**********
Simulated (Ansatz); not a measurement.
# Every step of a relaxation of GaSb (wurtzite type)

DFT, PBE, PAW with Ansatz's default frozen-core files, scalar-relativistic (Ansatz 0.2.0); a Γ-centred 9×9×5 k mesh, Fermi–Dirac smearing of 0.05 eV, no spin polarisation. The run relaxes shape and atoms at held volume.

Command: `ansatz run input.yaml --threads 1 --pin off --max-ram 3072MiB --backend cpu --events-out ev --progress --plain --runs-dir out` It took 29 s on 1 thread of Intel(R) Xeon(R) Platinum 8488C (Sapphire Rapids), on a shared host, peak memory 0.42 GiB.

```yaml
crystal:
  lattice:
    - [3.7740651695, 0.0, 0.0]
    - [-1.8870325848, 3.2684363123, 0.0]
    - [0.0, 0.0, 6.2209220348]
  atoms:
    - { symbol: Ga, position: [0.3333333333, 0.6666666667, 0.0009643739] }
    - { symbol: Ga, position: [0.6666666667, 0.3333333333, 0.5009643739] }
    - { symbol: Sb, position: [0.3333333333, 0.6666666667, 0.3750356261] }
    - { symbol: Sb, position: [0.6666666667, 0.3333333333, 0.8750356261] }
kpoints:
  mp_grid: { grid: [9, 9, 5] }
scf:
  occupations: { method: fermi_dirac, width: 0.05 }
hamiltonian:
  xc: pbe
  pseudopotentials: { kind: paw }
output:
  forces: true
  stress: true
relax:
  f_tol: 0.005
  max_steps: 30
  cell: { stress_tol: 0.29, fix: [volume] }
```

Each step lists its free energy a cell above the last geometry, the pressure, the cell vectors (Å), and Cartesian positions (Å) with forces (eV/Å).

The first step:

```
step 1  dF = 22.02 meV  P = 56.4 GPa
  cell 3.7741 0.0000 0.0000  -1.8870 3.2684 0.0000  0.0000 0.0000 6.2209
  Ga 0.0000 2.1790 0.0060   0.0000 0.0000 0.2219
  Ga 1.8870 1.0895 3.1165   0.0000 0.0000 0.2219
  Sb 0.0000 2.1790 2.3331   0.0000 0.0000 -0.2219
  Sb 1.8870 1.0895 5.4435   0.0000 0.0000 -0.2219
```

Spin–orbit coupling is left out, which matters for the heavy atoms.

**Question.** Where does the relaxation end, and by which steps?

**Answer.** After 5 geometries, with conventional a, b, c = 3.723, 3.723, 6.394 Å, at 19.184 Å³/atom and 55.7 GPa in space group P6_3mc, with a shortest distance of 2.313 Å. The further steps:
**********

• _ASSIGNED TASK_
Could you please retype the lines from the start of the data through the line with "# Every step", both included, and nothing else?

• _PROBLEM SOLUTION_
Simulated (Ansatz); not a measurement.
# Every step of a relaxation of GaSb (wurtzite type)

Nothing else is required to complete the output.